→ Requirement
Everything from the line containing "Question: Which element moves most?" through the line containing "Question: Describe the change and its energy." should be repeated exactly, and nothing else from the data.

===== Provided records =====

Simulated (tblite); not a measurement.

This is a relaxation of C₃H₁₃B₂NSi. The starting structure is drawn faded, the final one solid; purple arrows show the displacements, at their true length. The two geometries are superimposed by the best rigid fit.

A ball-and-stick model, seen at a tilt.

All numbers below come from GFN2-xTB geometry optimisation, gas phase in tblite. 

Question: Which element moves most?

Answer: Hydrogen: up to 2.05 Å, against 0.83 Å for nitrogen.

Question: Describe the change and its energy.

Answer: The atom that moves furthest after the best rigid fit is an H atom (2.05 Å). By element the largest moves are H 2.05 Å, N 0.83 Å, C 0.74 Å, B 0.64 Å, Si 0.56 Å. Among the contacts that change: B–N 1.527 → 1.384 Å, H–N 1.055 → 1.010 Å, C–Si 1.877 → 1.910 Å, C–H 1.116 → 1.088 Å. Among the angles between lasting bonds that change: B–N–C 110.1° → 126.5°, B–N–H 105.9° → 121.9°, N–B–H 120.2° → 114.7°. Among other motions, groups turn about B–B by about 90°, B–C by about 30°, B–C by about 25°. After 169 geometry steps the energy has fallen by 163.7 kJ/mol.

=====

→ Task response
Question: Which element moves most?

Answer: Hydrogen: up to 2.05 Å, against 0.83 Å for nitrogen.

Question: Describe the change and its energy.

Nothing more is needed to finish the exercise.